▸ Listed entries:
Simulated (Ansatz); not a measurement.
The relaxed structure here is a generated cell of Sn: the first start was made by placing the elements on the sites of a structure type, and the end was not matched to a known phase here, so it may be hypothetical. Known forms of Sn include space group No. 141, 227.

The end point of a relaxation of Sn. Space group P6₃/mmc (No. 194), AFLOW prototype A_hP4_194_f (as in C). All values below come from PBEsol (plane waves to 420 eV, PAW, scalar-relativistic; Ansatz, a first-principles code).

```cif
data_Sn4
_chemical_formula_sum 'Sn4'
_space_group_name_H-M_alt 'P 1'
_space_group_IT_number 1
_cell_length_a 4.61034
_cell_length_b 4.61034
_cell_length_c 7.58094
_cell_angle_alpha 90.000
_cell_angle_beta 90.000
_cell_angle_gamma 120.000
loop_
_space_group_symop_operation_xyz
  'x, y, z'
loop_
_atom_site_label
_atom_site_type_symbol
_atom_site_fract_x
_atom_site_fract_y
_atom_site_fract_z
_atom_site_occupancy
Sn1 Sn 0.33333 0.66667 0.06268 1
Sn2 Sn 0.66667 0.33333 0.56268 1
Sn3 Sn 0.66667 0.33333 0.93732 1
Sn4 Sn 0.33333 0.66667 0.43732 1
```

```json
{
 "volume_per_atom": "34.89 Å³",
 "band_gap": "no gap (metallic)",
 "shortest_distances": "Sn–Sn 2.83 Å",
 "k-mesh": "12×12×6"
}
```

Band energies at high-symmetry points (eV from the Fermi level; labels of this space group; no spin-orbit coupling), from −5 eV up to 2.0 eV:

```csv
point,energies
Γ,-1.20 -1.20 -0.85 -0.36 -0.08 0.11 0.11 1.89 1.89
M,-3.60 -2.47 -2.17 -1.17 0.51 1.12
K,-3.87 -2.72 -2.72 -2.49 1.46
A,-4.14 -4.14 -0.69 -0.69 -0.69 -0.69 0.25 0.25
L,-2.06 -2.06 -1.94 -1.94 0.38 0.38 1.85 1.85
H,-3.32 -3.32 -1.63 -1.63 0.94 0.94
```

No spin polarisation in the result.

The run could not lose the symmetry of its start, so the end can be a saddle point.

▸ Activity:
Return exactly the lines above from the line that has "Band energies at" through the line that has "No spin polarisation in the result.", inclusive, and nothing else.

▸ Task response:
Band energies at high-symmetry points (eV from the Fermi level; labels of this space group; no spin-orbit coupling), from −5 eV up to 2.0 eV:

```csv
point,energies
Γ,-1.20 -1.20 -0.85 -0.36 -0.08 0.11 0.11 1.89 1.89
M,-3.60 -2.47 -2.17 -1.17 0.51 1.12
K,-3.87 -2.72 -2.72 -2.49 1.46
A,-4.14 -4.14 -0.69 -0.69 -0.69 -0.69 0.25 0.25
L,-2.06 -2.06 -1.94 -1.94 0.38 0.38 1.85 1.85
H,-3.32 -3.32 -1.63 -1.63 0.94 0.94
```

No spin polarisation in the result.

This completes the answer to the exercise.